* [Supplied records]
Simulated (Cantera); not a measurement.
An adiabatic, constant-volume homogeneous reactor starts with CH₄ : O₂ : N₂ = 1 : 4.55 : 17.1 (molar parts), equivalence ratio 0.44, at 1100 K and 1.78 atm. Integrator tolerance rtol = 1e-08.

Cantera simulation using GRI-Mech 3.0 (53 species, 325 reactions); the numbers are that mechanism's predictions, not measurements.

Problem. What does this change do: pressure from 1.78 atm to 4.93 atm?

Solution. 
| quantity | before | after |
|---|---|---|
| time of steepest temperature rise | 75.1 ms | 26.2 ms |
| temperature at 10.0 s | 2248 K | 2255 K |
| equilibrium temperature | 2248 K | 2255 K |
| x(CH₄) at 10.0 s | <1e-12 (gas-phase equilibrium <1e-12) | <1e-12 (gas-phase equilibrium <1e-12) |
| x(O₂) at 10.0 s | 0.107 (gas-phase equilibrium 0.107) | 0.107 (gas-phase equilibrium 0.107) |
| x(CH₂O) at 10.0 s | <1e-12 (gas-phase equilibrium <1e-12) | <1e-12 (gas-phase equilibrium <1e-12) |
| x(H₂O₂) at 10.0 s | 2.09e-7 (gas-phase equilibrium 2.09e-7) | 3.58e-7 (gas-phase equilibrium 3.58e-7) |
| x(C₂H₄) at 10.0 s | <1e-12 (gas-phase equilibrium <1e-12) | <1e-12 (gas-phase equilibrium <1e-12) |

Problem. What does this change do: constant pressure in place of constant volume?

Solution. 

* [Exercise] Please give back, exactly as it stands above, the stretch from the line with "temperature | 2248 K | 2255 K |" through the line with "Problem. What does this change do: constant", and no line outside it.

* [Written solution]
| equilibrium temperature | 2248 K | 2255 K |
| x(CH₄) at 10.0 s | <1e-12 (gas-phase equilibrium <1e-12) | <1e-12 (gas-phase equilibrium <1e-12) |
| x(O₂) at 10.0 s | 0.107 (gas-phase equilibrium 0.107) | 0.107 (gas-phase equilibrium 0.107) |
| x(CH₂O) at 10.0 s | <1e-12 (gas-phase equilibrium <1e-12) | <1e-12 (gas-phase equilibrium <1e-12) |
| x(H₂O₂) at 10.0 s | 2.09e-7 (gas-phase equilibrium 2.09e-7) | 3.58e-7 (gas-phase equilibrium 3.58e-7) |
| x(C₂H₄) at 10.0 s | <1e-12 (gas-phase equilibrium <1e-12) | <1e-12 (gas-phase equilibrium <1e-12) |

Problem. What does this change do: constant pressure in place of constant volume?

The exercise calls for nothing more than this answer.